——
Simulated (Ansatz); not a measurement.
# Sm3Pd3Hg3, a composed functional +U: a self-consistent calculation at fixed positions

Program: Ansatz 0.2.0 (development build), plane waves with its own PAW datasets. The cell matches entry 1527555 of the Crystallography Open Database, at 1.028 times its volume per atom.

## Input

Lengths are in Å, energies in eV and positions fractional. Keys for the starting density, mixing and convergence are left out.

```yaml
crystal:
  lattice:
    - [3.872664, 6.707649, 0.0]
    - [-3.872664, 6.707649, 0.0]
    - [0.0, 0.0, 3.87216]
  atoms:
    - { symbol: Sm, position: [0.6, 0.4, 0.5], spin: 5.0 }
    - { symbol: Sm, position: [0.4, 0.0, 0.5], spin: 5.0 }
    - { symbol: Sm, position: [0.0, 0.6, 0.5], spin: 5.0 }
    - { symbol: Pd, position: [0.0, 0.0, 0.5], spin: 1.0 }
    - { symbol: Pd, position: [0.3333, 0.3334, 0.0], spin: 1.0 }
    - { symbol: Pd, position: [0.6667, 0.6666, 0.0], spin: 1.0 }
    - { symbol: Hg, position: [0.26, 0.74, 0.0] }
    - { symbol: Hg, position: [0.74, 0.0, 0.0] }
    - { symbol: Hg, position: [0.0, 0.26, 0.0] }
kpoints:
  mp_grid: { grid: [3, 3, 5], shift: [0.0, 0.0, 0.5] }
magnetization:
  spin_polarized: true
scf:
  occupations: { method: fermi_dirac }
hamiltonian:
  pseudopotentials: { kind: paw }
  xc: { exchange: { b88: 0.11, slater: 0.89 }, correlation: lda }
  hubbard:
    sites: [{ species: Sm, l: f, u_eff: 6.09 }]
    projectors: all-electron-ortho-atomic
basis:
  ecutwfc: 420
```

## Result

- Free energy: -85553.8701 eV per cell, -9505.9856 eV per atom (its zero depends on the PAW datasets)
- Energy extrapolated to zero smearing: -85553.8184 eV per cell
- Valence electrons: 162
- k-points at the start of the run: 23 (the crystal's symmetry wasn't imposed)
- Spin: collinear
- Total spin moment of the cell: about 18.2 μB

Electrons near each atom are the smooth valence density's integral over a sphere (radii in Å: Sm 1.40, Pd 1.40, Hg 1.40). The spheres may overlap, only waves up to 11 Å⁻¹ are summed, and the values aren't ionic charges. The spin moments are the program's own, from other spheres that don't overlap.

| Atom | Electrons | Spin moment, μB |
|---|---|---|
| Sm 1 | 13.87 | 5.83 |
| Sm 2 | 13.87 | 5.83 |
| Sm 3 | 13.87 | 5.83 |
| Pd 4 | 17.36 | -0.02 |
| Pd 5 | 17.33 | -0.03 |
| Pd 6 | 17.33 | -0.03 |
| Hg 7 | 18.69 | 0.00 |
——

Required action
From the first line of the listing above through the line that contains "- Total spin", set down each line without alteration, and nothing else.

Response box
Simulated (Ansatz); not a measurement.
# Sm3Pd3Hg3, a composed functional +U: a self-consistent calculation at fixed positions

Program: Ansatz 0.2.0 (development build), plane waves with its own PAW datasets. The cell matches entry 1527555 of the Crystallography Open Database, at 1.028 times its volume per atom.

## Input

Lengths are in Å, energies in eV and positions fractional. Keys for the starting density, mixing and convergence are left out.

```yaml
crystal:
  lattice:
    - [3.872664, 6.707649, 0.0]
    - [-3.872664, 6.707649, 0.0]
    - [0.0, 0.0, 3.87216]
  atoms:
    - { symbol: Sm, position: [0.6, 0.4, 0.5], spin: 5.0 }
    - { symbol: Sm, position: [0.4, 0.0, 0.5], spin: 5.0 }
    - { symbol: Sm, position: [0.0, 0.6, 0.5], spin: 5.0 }
    - { symbol: Pd, position: [0.0, 0.0, 0.5], spin: 1.0 }
    - { symbol: Pd, position: [0.3333, 0.3334, 0.0], spin: 1.0 }
    - { symbol: Pd, position: [0.6667, 0.6666, 0.0], spin: 1.0 }
    - { symbol: Hg, position: [0.26, 0.74, 0.0] }
    - { symbol: Hg, position: [0.74, 0.0, 0.0] }
    - { symbol: Hg, position: [0.0, 0.26, 0.0] }
kpoints:
  mp_grid: { grid: [3, 3, 5], shift: [0.0, 0.0, 0.5] }
magnetization:
  spin_polarized: true
scf:
  occupations: { method: fermi_dirac }
hamiltonian:
  pseudopotentials: { kind: paw }
  xc: { exchange: { b88: 0.11, slater: 0.89 }, correlation: lda }
  hubbard:
    sites: [{ species: Sm, l: f, u_eff: 6.09 }]
    projectors: all-electron-ortho-atomic
basis:
  ecutwfc: 420
```

## Result

- Free energy: -85553.8701 eV per cell, -9505.9856 eV per atom (its zero depends on the PAW datasets)
- Energy extrapolated to zero smearing: -85553.8184 eV per cell
- Valence electrons: 162
- k-points at the start of the run: 23 (the crystal's symmetry wasn't imposed)
- Spin: collinear
- Total spin moment of the cell: about 18.2 μB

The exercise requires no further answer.